Assigned task:
The output should be all entries, each matching the original exactly.

Material shown:
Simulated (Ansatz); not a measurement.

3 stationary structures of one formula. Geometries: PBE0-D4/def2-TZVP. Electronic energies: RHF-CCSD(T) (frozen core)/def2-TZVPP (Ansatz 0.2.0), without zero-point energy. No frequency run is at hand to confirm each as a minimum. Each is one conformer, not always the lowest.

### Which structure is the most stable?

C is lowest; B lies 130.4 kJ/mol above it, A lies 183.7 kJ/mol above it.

Written reply:
Simulated (Ansatz); not a measurement.

3 stationary structures of one formula. Geometries: PBE0-D4/def2-TZVP. Electronic energies: RHF-CCSD(T) (frozen core)/def2-TZVPP (Ansatz 0.2.0), without zero-point energy. No frequency run is at hand to confirm each as a minimum. Each is one conformer, not always the lowest.

### Which structure is the most stable?

C is lowest; B lies 130.4 kJ/mol above it, A lies 183.7 kJ/mol above it.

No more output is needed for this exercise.